> **PROVIDED DATA**:
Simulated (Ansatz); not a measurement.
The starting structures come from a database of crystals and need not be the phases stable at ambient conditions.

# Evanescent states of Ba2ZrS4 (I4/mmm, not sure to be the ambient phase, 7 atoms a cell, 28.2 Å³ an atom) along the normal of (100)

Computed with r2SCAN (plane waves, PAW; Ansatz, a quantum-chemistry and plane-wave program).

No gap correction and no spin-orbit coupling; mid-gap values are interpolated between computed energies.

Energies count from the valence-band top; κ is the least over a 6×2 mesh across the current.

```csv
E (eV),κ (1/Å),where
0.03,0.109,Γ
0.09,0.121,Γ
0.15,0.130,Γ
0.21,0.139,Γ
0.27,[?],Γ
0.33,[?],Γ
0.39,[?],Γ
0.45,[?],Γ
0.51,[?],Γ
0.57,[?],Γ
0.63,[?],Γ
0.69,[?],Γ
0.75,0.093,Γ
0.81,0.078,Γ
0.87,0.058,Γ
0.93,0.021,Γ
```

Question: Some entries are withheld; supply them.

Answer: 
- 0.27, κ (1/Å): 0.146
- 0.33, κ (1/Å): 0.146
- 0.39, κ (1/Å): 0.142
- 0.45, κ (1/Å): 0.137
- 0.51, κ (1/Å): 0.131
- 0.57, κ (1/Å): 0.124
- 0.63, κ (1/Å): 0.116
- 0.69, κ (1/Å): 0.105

> **ACTION ITEM**: Of the lines above, output exactly those from the line bearing "- 0.51, κ (1/Å): 0.131" through the line bearing "- 0.63, κ (1/Å): 0.116", inclusive.

> **TASK ANSWER**:
- 0.51, κ (1/Å): 0.131
- 0.57, κ (1/Å): 0.124
- 0.63, κ (1/Å): 0.116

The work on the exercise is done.